[Source data]

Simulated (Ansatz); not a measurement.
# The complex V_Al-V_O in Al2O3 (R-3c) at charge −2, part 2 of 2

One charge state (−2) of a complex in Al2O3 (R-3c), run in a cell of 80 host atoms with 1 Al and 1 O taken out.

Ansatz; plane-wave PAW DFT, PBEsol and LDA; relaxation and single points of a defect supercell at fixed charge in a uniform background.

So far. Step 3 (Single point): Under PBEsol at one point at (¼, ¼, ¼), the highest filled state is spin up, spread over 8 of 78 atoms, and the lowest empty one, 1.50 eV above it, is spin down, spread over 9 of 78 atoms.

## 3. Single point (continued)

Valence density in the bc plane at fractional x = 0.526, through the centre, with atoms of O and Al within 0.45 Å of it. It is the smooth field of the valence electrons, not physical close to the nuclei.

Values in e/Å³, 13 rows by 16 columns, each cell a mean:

[/Source data]

▸ **Work instruction**
The material above must be output in full. Keep every word as it is.

▸ **Written answer**
Simulated (Ansatz); not a measurement.
# The complex V_Al-V_O in Al2O3 (R-3c) at charge −2, part 2 of 2

One charge state (−2) of a complex in Al2O3 (R-3c), run in a cell of 80 host atoms with 1 Al and 1 O taken out.

Ansatz; plane-wave PAW DFT, PBEsol and LDA; relaxation and single points of a defect supercell at fixed charge in a uniform background.

So far. Step 3 (Single point): Under PBEsol at one point at (¼, ¼, ¼), the highest filled state is spin up, spread over 8 of 78 atoms, and the lowest empty one, 1.50 eV above it, is spin down, spread over 9 of 78 atoms.

## 3. Single point (continued)

Valence density in the bc plane at fractional x = 0.526, through the centre, with atoms of O and Al within 0.45 Å of it. It is the smooth field of the valence electrons, not physical close to the nuclei.

Values in e/Å³, 13 rows by 16 columns, each cell a mean:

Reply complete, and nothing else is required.